**Stored data**:
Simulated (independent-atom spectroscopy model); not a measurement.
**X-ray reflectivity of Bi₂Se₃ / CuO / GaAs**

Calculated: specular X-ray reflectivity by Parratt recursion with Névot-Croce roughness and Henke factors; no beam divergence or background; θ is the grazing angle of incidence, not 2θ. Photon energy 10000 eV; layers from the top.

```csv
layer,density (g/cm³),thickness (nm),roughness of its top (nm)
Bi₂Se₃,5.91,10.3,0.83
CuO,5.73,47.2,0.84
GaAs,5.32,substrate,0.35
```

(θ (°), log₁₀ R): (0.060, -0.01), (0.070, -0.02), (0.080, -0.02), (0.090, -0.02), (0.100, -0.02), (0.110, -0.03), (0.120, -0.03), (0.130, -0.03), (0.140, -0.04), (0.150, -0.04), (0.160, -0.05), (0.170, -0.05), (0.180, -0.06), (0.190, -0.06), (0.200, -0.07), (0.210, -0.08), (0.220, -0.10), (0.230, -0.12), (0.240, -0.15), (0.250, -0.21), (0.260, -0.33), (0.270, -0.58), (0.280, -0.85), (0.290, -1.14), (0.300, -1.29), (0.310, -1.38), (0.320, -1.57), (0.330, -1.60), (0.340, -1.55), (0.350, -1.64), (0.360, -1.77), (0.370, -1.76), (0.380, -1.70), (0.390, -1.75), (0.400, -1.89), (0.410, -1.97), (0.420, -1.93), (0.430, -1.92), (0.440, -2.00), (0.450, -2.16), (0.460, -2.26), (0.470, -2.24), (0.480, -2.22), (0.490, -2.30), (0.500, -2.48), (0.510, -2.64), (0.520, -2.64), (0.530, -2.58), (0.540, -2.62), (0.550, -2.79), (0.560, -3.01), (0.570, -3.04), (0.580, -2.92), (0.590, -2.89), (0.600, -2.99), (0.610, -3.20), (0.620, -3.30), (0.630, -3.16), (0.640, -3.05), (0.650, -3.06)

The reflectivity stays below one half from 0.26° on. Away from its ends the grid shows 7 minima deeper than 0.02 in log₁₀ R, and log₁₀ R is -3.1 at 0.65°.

**Work item**:
Lines from the first one above through the line containing "(θ (°), log₁₀" are to be retyped exactly, both included, and nothing more.

**Written response**:
Simulated (independent-atom spectroscopy model); not a measurement.
**X-ray reflectivity of Bi₂Se₃ / CuO / GaAs**

Calculated: specular X-ray reflectivity by Parratt recursion with Névot-Croce roughness and Henke factors; no beam divergence or background; θ is the grazing angle of incidence, not 2θ. Photon energy 10000 eV; layers from the top.

```csv
layer,density (g/cm³),thickness (nm),roughness of its top (nm)
Bi₂Se₃,5.91,10.3,0.83
CuO,5.73,47.2,0.84
GaAs,5.32,substrate,0.35
```

(θ (°), log₁₀ R): (0.060, -0.01), (0.070, -0.02), (0.080, -0.02), (0.090, -0.02), (0.100, -0.02), (0.110, -0.03), (0.120, -0.03), (0.130, -0.03), (0.140, -0.04), (0.150, -0.04), (0.160, -0.05), (0.170, -0.05), (0.180, -0.06), (0.190, -0.06), (0.200, -0.07), (0.210, -0.08), (0.220, -0.10), (0.230, -0.12), (0.240, -0.15), (0.250, -0.21), (0.260, -0.33), (0.270, -0.58), (0.280, -0.85), (0.290, -1.14), (0.300, -1.29), (0.310, -1.38), (0.320, -1.57), (0.330, -1.60), (0.340, -1.55), (0.350, -1.64), (0.360, -1.77), (0.370, -1.76), (0.380, -1.70), (0.390, -1.75), (0.400, -1.89), (0.410, -1.97), (0.420, -1.93), (0.430, -1.92), (0.440, -2.00), (0.450, -2.16), (0.460, -2.26), (0.470, -2.24), (0.480, -2.22), (0.490, -2.30), (0.500, -2.48), (0.510, -2.64), (0.520, -2.64), (0.530, -2.58), (0.540, -2.62), (0.550, -2.79), (0.560, -3.01), (0.570, -3.04), (0.580, -2.92), (0.590, -2.89), (0.600, -2.99), (0.610, -3.20), (0.620, -3.30), (0.630, -3.16), (0.640, -3.05), (0.650, -3.06)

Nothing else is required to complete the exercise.